Assignment » Copy the lines of the entries exactly, from the opening one to the one holding "Level: state-averaged CASSCF", and leave out everything after.

═══ Available data ═══

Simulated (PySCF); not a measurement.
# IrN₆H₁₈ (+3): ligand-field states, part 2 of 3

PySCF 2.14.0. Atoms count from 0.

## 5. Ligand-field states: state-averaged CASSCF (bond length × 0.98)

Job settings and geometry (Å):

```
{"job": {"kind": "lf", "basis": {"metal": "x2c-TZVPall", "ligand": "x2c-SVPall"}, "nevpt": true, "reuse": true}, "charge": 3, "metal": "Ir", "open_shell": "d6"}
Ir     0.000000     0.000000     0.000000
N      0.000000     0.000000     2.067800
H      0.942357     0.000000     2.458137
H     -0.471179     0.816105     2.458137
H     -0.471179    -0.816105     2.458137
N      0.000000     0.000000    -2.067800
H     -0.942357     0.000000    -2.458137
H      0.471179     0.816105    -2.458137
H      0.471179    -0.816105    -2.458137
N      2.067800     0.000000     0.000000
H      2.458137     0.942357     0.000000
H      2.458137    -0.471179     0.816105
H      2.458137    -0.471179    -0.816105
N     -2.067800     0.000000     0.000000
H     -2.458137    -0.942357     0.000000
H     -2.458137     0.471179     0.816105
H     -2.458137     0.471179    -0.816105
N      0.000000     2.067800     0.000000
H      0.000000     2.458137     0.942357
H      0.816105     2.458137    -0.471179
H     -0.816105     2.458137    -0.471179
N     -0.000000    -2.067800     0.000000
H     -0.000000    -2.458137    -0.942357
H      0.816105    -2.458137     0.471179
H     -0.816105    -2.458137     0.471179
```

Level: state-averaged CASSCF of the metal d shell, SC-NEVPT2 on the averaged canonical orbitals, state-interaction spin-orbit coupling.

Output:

═══

Expected answer »
Simulated (PySCF); not a measurement.
# IrN₆H₁₈ (+3): ligand-field states, part 2 of 3

PySCF 2.14.0. Atoms count from 0.

## 5. Ligand-field states: state-averaged CASSCF (bond length × 0.98)

Job settings and geometry (Å):

```
{"job": {"kind": "lf", "basis": {"metal": "x2c-TZVPall", "ligand": "x2c-SVPall"}, "nevpt": true, "reuse": true}, "charge": 3, "metal": "Ir", "open_shell": "d6"}
Ir     0.000000     0.000000     0.000000
N      0.000000     0.000000     2.067800
H      0.942357     0.000000     2.458137
H     -0.471179     0.816105     2.458137
H     -0.471179    -0.816105     2.458137
N      0.000000     0.000000    -2.067800
H     -0.942357     0.000000    -2.458137
H      0.471179     0.816105    -2.458137
H      0.471179    -0.816105    -2.458137
N      2.067800     0.000000     0.000000
H      2.458137     0.942357     0.000000
H      2.458137    -0.471179     0.816105
H      2.458137    -0.471179    -0.816105
N     -2.067800     0.000000     0.000000
H     -2.458137    -0.942357     0.000000
H     -2.458137     0.471179     0.816105
H     -2.458137     0.471179    -0.816105
N      0.000000     2.067800     0.000000
H      0.000000     2.458137     0.942357
H      0.816105     2.458137    -0.471179
H     -0.816105     2.458137    -0.471179
N     -0.000000    -2.067800     0.000000
H     -0.000000    -2.458137    -0.942357
H      0.816105    -2.458137     0.471179
H     -0.816105    -2.458137     0.471179
```

Level: state-averaged CASSCF of the metal d shell, SC-NEVPT2 on the averaged canonical orbitals, state-interaction spin-orbit coupling.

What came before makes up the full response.